Dataset records
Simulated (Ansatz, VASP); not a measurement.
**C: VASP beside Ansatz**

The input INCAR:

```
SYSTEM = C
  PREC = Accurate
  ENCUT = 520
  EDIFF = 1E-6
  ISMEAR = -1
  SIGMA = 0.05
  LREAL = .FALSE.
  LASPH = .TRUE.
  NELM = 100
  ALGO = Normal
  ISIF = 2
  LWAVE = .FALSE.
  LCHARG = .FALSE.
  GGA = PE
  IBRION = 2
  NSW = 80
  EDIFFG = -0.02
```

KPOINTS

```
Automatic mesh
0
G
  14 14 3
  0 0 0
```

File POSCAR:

Exercise
The data must be retyped in full, exactly as it reads.

Exercise result
Simulated (Ansatz, VASP); not a measurement.
**C: VASP beside Ansatz**

The input INCAR:

```
SYSTEM = C
  PREC = Accurate
  ENCUT = 520
  EDIFF = 1E-6
  ISMEAR = -1
  SIGMA = 0.05
  LREAL = .FALSE.
  LASPH = .TRUE.
  NELM = 100
  ALGO = Normal
  ISIF = 2
  LWAVE = .FALSE.
  LCHARG = .FALSE.
  GGA = PE
  IBRION = 2
  NSW = 80
  EDIFFG = -0.02
```

KPOINTS

```
Automatic mesh
0
G
  14 14 3
  0 0 0
```

File POSCAR:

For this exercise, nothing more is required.